* Work instruction
Every line between the top of the data below and the line with "[Logs are printed", both ends included, must be retyped exactly.

#### Given records

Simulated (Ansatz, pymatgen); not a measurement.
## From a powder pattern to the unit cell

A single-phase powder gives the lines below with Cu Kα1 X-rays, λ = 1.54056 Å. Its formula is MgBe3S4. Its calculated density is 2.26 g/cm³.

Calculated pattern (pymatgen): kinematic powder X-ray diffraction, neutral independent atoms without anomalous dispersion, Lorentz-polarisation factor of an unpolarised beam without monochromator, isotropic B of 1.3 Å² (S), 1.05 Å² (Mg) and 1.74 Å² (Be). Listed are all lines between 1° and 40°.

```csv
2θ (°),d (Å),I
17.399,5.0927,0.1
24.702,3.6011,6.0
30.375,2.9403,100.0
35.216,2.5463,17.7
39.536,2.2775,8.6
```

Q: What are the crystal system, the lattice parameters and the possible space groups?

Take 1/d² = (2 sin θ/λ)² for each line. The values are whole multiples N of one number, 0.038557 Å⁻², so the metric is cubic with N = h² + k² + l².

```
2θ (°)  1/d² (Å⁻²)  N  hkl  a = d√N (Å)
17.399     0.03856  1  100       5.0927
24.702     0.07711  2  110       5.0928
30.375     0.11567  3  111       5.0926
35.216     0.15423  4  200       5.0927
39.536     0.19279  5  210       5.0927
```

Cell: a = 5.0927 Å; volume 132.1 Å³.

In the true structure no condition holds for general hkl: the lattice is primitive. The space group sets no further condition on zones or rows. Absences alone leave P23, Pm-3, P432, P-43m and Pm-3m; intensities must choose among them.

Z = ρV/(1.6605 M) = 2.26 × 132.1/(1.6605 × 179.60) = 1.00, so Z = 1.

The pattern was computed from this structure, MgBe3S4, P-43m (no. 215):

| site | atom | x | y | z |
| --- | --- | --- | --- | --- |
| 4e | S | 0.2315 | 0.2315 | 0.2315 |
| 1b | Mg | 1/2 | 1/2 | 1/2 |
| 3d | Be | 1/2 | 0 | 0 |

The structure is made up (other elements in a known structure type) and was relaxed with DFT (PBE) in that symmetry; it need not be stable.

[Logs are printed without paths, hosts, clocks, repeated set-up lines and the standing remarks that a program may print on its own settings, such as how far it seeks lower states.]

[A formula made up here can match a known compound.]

########

* Task response
Simulated (Ansatz, pymatgen); not a measurement.
## From a powder pattern to the unit cell

A single-phase powder gives the lines below with Cu Kα1 X-rays, λ = 1.54056 Å. Its formula is MgBe3S4. Its calculated density is 2.26 g/cm³.

Calculated pattern (pymatgen): kinematic powder X-ray diffraction, neutral independent atoms without anomalous dispersion, Lorentz-polarisation factor of an unpolarised beam without monochromator, isotropic B of 1.3 Å² (S), 1.05 Å² (Mg) and 1.74 Å² (Be). Listed are all lines between 1° and 40°.

```csv
2θ (°),d (Å),I
17.399,5.0927,0.1
24.702,3.6011,6.0
30.375,2.9403,100.0
35.216,2.5463,17.7
39.536,2.2775,8.6
```

Q: What are the crystal system, the lattice parameters and the possible space groups?

Take 1/d² = (2 sin θ/λ)² for each line. The values are whole multiples N of one number, 0.038557 Å⁻², so the metric is cubic with N = h² + k² + l².

```
2θ (°)  1/d² (Å⁻²)  N  hkl  a = d√N (Å)
17.399     0.03856  1  100       5.0927
24.702     0.07711  2  110       5.0928
30.375     0.11567  3  111       5.0926
35.216     0.15423  4  200       5.0927
39.536     0.19279  5  210       5.0927
```

Cell: a = 5.0927 Å; volume 132.1 Å³.

In the true structure no condition holds for general hkl: the lattice is primitive. The space group sets no further condition on zones or rows. Absences alone leave P23, Pm-3, P432, P-43m and Pm-3m; intensities must choose among them.

Z = ρV/(1.6605 M) = 2.26 × 132.1/(1.6605 × 179.60) = 1.00, so Z = 1.

The pattern was computed from this structure, MgBe3S4, P-43m (no. 215):

| site | atom | x | y | z |
| --- | --- | --- | --- | --- |
| 4e | S | 0.2315 | 0.2315 | 0.2315 |
| 1b | Mg | 1/2 | 1/2 | 1/2 |
| 3d | Be | 1/2 | 0 | 0 |

The structure is made up (other elements in a known structure type) and was relaxed with DFT (PBE) in that symmetry; it need not be stable.

[Logs are printed without paths, hosts, clocks, repeated set-up lines and the standing remarks that a program may print on its own settings, such as how far it seeks lower states.]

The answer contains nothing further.